WORK INSTRUCTION >>
Quote the entries below from the line with "With 1 eV/Å³" through the line with "At 60 GPa, how", both ends included, and only those lines.

** THE DATA follows **

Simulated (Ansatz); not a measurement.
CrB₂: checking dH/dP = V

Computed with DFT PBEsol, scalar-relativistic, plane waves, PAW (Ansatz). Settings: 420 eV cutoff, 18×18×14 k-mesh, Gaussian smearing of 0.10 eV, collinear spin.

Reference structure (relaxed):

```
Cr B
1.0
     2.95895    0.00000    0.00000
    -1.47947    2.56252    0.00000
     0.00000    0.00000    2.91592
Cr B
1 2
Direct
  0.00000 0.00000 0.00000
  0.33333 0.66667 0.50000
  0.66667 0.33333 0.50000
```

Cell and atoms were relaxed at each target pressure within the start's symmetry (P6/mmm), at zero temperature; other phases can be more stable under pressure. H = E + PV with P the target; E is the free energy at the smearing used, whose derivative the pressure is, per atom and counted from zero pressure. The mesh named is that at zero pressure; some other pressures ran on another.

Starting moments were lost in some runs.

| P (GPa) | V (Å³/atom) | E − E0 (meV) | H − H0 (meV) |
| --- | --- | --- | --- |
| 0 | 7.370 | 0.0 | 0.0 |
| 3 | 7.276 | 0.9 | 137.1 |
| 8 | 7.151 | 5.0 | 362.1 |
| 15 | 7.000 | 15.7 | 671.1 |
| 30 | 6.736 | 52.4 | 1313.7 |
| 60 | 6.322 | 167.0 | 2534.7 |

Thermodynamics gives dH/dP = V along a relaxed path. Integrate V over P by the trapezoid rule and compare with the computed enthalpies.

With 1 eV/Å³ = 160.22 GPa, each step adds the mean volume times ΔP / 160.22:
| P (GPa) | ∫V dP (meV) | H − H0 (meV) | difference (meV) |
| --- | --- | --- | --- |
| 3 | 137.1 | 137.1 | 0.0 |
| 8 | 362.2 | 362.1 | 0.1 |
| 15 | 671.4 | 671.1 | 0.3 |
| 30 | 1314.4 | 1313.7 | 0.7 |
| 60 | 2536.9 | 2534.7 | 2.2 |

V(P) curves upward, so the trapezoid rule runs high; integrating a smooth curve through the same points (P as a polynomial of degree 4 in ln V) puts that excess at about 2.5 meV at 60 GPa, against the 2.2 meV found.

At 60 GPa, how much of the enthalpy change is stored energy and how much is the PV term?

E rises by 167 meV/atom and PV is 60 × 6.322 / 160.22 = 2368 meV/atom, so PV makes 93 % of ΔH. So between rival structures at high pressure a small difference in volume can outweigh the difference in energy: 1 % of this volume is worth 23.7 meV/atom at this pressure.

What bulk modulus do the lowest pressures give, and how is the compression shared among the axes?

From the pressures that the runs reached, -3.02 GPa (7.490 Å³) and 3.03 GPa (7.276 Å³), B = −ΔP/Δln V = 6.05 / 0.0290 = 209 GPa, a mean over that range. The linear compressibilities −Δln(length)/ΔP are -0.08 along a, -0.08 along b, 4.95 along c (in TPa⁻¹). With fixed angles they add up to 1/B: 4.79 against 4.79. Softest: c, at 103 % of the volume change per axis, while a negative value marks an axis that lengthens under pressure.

** End of THE DATA **

SOLUTION >>
With 1 eV/Å³ = 160.22 GPa, each step adds the mean volume times ΔP / 160.22:
| P (GPa) | ∫V dP (meV) | H − H0 (meV) | difference (meV) |
| --- | --- | --- | --- |
| 3 | 137.1 | 137.1 | 0.0 |
| 8 | 362.2 | 362.1 | 0.1 |
| 15 | 671.4 | 671.1 | 0.3 |
| 30 | 1314.4 | 1313.7 | 0.7 |
| 60 | 2536.9 | 2534.7 | 2.2 |

V(P) curves upward, so the trapezoid rule runs high; integrating a smooth curve through the same points (P as a polynomial of degree 4 in ln V) puts that excess at about 2.5 meV at 60 GPa, against the 2.2 meV found.

At 60 GPa, how much of the enthalpy change is stored energy and how much is the PV term?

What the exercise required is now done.